* WORK TASK *
Set down the lines below exactly as they stand, please. Go from the first through the one containing "Solution. 1 and 6.".

::: MATERIAL SUPPLIED

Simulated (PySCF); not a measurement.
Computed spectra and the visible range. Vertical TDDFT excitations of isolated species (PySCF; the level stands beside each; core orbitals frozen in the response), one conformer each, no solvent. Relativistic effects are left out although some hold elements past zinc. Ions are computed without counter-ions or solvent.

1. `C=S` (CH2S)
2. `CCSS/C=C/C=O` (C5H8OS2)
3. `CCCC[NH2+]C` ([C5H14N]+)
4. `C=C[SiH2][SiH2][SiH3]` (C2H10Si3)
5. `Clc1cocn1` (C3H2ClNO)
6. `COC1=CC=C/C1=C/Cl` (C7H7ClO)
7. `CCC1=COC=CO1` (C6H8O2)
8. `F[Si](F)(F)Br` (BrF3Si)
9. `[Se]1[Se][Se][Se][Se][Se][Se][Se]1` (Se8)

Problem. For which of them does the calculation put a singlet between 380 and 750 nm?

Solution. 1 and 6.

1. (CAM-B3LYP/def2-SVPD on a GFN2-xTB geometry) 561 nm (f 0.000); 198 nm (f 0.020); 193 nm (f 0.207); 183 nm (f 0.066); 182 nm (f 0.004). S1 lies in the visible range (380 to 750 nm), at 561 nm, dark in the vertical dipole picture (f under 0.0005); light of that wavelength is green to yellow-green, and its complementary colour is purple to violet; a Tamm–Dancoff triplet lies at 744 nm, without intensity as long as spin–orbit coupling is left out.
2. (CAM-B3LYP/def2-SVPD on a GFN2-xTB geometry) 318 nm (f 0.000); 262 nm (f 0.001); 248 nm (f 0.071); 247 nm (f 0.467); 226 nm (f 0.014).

::::::

* ANSWER SPACE *
Simulated (PySCF); not a measurement.
Computed spectra and the visible range. Vertical TDDFT excitations of isolated species (PySCF; the level stands beside each; core orbitals frozen in the response), one conformer each, no solvent. Relativistic effects are left out although some hold elements past zinc. Ions are computed without counter-ions or solvent.

1. `C=S` (CH2S)
2. `CCSS/C=C/C=O` (C5H8OS2)
3. `CCCC[NH2+]C` ([C5H14N]+)
4. `C=C[SiH2][SiH2][SiH3]` (C2H10Si3)
5. `Clc1cocn1` (C3H2ClNO)
6. `COC1=CC=C/C1=C/Cl` (C7H7ClO)
7. `CCC1=COC=CO1` (C6H8O2)
8. `F[Si](F)(F)Br` (BrF3Si)
9. `[Se]1[Se][Se][Se][Se][Se][Se][Se]1` (Se8)

Problem. For which of them does the calculation put a singlet between 380 and 750 nm?

Solution. 1 and 6.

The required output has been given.